* WORK ORDER *
Below are records; reproduce exactly the lines from the one that has "Property | Result |" through the one that has "smearing width) |", ends included, and nothing more.

BEGIN
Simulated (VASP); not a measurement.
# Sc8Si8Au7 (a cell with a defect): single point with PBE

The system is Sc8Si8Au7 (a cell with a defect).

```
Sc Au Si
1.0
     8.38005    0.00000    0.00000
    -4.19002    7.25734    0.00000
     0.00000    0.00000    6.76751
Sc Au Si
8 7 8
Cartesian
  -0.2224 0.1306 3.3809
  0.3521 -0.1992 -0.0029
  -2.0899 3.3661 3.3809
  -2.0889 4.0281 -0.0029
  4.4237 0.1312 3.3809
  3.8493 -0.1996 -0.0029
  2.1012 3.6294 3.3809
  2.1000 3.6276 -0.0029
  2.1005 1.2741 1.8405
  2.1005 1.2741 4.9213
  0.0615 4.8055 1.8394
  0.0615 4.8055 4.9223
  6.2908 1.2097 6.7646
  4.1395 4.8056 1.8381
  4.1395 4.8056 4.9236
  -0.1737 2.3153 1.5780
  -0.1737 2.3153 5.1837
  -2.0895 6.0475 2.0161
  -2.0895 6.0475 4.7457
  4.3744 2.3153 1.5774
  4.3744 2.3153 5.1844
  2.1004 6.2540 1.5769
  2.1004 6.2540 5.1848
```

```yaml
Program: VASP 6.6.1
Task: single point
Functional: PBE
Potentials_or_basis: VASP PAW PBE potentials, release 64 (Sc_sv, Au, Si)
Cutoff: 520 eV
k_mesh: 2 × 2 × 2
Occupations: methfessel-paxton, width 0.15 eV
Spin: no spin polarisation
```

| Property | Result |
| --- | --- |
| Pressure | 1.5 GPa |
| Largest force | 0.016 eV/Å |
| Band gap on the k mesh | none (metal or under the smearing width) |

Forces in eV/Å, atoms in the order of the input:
END

* EXERCISE OUTPUT *
| Property | Result |
| --- | --- |
| Pressure | 1.5 GPa |
| Largest force | 0.016 eV/Å |
| Band gap on the k mesh | none (metal or under the smearing width) |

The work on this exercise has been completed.